ASSIGNMENT:
Once the line containing "39.7 | 201 |" has been copied, stop; copy every line before it exactly, beginning with the first line of the material below.

'''

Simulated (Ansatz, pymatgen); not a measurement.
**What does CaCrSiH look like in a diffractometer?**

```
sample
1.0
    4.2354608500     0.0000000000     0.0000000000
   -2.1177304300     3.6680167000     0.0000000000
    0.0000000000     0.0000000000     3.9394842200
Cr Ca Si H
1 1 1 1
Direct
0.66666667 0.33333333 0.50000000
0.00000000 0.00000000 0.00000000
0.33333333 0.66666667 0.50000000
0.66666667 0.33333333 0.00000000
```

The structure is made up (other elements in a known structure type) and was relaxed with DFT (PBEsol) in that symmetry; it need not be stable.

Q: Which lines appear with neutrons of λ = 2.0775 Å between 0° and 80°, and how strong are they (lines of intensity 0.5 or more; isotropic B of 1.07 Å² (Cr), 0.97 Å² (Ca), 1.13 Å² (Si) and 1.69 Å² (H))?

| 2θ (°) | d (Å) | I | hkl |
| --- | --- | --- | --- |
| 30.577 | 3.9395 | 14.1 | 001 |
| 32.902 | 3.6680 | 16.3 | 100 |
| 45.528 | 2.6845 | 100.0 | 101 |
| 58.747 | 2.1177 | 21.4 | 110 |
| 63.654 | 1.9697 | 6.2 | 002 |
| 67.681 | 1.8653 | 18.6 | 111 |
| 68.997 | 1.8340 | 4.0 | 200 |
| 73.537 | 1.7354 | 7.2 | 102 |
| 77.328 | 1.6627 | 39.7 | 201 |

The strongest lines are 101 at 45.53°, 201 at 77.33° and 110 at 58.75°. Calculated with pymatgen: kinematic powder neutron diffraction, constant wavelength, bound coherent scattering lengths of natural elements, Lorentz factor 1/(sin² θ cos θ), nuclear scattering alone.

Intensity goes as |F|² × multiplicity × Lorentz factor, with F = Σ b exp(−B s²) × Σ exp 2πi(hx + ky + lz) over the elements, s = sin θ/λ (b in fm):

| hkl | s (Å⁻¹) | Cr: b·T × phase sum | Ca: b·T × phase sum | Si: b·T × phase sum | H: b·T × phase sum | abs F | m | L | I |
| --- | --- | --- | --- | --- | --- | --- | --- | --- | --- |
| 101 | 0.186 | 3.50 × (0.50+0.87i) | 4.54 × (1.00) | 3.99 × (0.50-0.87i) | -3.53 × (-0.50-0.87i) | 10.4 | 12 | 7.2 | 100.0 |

'''

EXERCISE ANSWER:
Simulated (Ansatz, pymatgen); not a measurement.
**What does CaCrSiH look like in a diffractometer?**

```
sample
1.0
    4.2354608500     0.0000000000     0.0000000000
   -2.1177304300     3.6680167000     0.0000000000
    0.0000000000     0.0000000000     3.9394842200
Cr Ca Si H
1 1 1 1
Direct
0.66666667 0.33333333 0.50000000
0.00000000 0.00000000 0.00000000
0.33333333 0.66666667 0.50000000
0.66666667 0.33333333 0.00000000
```

The structure is made up (other elements in a known structure type) and was relaxed with DFT (PBEsol) in that symmetry; it need not be stable.

Q: Which lines appear with neutrons of λ = 2.0775 Å between 0° and 80°, and how strong are they (lines of intensity 0.5 or more; isotropic B of 1.07 Å² (Cr), 0.97 Å² (Ca), 1.13 Å² (Si) and 1.69 Å² (H))?

| 2θ (°) | d (Å) | I | hkl |
| --- | --- | --- | --- |
| 30.577 | 3.9395 | 14.1 | 001 |
| 32.902 | 3.6680 | 16.3 | 100 |
| 45.528 | 2.6845 | 100.0 | 101 |
| 58.747 | 2.1177 | 21.4 | 110 |
| 63.654 | 1.9697 | 6.2 | 002 |
| 67.681 | 1.8653 | 18.6 | 111 |
| 68.997 | 1.8340 | 4.0 | 200 |
| 73.537 | 1.7354 | 7.2 | 102 |
| 77.328 | 1.6627 | 39.7 | 201 |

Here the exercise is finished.